Work item —
In this exercise, each record below is to be written out again exactly.

Dataset entries —
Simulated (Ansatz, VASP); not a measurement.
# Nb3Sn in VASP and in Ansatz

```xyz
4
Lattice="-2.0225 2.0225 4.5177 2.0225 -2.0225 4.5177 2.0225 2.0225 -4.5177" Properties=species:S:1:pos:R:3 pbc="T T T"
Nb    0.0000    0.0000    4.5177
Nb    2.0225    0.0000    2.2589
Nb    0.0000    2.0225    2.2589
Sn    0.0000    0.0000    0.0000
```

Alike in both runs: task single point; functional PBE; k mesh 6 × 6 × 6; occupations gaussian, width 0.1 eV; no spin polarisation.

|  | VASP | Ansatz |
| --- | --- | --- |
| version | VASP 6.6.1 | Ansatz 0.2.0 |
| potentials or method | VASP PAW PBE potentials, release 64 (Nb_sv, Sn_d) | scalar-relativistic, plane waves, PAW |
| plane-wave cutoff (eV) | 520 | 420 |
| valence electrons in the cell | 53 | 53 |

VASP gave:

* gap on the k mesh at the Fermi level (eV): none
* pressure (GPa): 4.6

Exercise result —
Simulated (Ansatz, VASP); not a measurement.
# Nb3Sn in VASP and in Ansatz

```xyz
4
Lattice="-2.0225 2.0225 4.5177 2.0225 -2.0225 4.5177 2.0225 2.0225 -4.5177" Properties=species:S:1:pos:R:3 pbc="T T T"
Nb    0.0000    0.0000    4.5177
Nb    2.0225    0.0000    2.2589
Nb    0.0000    2.0225    2.2589
Sn    0.0000    0.0000    0.0000
```

Alike in both runs: task single point; functional PBE; k mesh 6 × 6 × 6; occupations gaussian, width 0.1 eV; no spin polarisation.

|  | VASP | Ansatz |
| --- | --- | --- |
| version | VASP 6.6.1 | Ansatz 0.2.0 |
| potentials or method | VASP PAW PBE potentials, release 64 (Nb_sv, Sn_d) | scalar-relativistic, plane waves, PAW |
| plane-wave cutoff (eV) | 520 | 420 |
| valence electrons in the cell | 53 | 53 |

VASP gave:

* gap on the k mesh at the Fermi level (eV): none
* pressure (GPa): 4.6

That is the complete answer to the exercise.